- _TASK ITEM_
Please write out, exactly, every line of the listing from its first line through the one that includes "## Step 1: The cell of the first run".

- _INFORMATION SUPPLIED_
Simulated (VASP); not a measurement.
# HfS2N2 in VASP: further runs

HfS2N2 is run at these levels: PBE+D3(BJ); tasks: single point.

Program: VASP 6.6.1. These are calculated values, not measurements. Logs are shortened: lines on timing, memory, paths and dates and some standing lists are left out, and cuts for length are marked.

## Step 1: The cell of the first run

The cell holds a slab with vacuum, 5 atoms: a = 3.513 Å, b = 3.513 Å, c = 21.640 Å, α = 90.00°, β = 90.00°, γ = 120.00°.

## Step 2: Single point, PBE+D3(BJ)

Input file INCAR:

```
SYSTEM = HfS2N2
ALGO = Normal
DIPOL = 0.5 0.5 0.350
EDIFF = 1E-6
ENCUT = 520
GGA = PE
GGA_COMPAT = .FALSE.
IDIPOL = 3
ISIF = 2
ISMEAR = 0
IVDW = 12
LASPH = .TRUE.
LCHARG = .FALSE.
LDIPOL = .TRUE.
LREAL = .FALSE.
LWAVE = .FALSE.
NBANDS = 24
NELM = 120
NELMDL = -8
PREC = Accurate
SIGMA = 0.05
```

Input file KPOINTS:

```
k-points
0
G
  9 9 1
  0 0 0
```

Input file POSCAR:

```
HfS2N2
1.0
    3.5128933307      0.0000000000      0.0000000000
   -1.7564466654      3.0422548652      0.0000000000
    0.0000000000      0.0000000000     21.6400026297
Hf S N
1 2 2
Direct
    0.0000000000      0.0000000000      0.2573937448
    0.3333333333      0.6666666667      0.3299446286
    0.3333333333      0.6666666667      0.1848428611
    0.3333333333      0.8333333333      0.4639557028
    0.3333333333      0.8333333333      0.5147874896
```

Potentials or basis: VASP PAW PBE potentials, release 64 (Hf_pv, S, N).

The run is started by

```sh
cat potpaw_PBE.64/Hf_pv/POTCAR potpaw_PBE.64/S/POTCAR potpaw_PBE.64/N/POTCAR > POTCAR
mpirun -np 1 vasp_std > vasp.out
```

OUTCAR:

- _EXERCISE ANSWER_
Simulated (VASP); not a measurement.
# HfS2N2 in VASP: further runs

HfS2N2 is run at these levels: PBE+D3(BJ); tasks: single point.

Program: VASP 6.6.1. These are calculated values, not measurements. Logs are shortened: lines on timing, memory, paths and dates and some standing lists are left out, and cuts for length are marked.

## Step 1: The cell of the first run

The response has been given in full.